* **Provided data**:
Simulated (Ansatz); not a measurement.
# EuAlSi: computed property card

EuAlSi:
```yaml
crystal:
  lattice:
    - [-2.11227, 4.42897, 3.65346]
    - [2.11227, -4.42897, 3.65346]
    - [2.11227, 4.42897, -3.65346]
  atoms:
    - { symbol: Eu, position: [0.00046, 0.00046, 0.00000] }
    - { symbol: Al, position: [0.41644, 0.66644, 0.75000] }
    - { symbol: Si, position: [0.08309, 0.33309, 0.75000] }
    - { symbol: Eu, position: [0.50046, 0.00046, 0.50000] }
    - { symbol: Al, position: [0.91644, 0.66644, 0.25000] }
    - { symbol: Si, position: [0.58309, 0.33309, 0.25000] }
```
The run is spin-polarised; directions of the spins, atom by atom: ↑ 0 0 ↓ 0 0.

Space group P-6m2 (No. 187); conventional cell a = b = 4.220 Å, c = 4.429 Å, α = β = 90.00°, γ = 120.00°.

* **Work order**: Beginning at the top of the data, extract each line through the line containing "The run is spin-polarised;" and return those lines exactly, with nothing added.

* **Exercise solution**:
Simulated (Ansatz); not a measurement.
# EuAlSi: computed property card

EuAlSi:
```yaml
crystal:
  lattice:
    - [-2.11227, 4.42897, 3.65346]
    - [2.11227, -4.42897, 3.65346]
    - [2.11227, 4.42897, -3.65346]
  atoms:
    - { symbol: Eu, position: [0.00046, 0.00046, 0.00000] }
    - { symbol: Al, position: [0.41644, 0.66644, 0.75000] }
    - { symbol: Si, position: [0.08309, 0.33309, 0.75000] }
    - { symbol: Eu, position: [0.50046, 0.00046, 0.50000] }
    - { symbol: Al, position: [0.91644, 0.66644, 0.25000] }
    - { symbol: Si, position: [0.58309, 0.33309, 0.25000] }
```
The run is spin-polarised; directions of the spins, atom by atom: ↑ 0 0 ↓ 0 0.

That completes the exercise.